------------------------

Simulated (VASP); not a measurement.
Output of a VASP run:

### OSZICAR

------------------------

- Brief
The records shown above are to be retyped exactly, with none omitted.

- Worked solution
Simulated (VASP); not a measurement.
Output of a VASP run:

### OSZICAR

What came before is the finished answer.